** Information shown follows **
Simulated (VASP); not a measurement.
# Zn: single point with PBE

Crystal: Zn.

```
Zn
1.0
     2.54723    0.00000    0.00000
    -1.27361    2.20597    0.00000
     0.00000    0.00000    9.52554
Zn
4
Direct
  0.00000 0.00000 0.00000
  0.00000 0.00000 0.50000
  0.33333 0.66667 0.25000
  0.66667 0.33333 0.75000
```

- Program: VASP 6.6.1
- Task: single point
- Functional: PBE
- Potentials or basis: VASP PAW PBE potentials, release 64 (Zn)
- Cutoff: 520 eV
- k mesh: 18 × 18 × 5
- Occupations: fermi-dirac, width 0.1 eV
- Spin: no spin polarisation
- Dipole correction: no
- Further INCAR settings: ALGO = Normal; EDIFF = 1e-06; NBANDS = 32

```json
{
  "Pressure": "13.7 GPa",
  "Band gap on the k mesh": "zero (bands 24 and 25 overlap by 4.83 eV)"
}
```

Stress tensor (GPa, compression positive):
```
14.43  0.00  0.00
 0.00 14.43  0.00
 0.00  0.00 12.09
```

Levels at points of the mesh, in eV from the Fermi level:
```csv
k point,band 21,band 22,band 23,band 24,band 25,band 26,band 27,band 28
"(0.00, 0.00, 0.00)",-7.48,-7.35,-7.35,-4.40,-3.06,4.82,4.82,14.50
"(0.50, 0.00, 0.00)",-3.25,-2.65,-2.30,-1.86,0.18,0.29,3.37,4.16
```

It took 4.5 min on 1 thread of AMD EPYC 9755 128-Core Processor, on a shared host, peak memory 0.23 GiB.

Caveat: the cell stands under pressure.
** End of Information shown **

■ Required action
From the opening line of the data above through the line that contains "It took 4.5", please print each line as it stands and only those lines.

■ Expected answer
Simulated (VASP); not a measurement.
# Zn: single point with PBE

Crystal: Zn.

```
Zn
1.0
     2.54723    0.00000    0.00000
    -1.27361    2.20597    0.00000
     0.00000    0.00000    9.52554
Zn
4
Direct
  0.00000 0.00000 0.00000
  0.00000 0.00000 0.50000
  0.33333 0.66667 0.25000
  0.66667 0.33333 0.75000
```

- Program: VASP 6.6.1
- Task: single point
- Functional: PBE
- Potentials or basis: VASP PAW PBE potentials, release 64 (Zn)
- Cutoff: 520 eV
- k mesh: 18 × 18 × 5
- Occupations: fermi-dirac, width 0.1 eV
- Spin: no spin polarisation
- Dipole correction: no
- Further INCAR settings: ALGO = Normal; EDIFF = 1e-06; NBANDS = 32

```json
{
  "Pressure": "13.7 GPa",
  "Band gap on the k mesh": "zero (bands 24 and 25 overlap by 4.83 eV)"
}
```

Stress tensor (GPa, compression positive):
```
14.43  0.00  0.00
 0.00 14.43  0.00
 0.00  0.00 12.09
```

Levels at points of the mesh, in eV from the Fermi level:
```csv
k point,band 21,band 22,band 23,band 24,band 25,band 26,band 27,band 28
"(0.00, 0.00, 0.00)",-7.48,-7.35,-7.35,-4.40,-3.06,4.82,4.82,14.50
"(0.50, 0.00, 0.00)",-3.25,-2.65,-2.30,-1.86,0.18,0.29,3.37,4.16
```

It took 4.5 min on 1 thread of AMD EPYC 9755 128-Core Processor, on a shared host, peak memory 0.23 GiB.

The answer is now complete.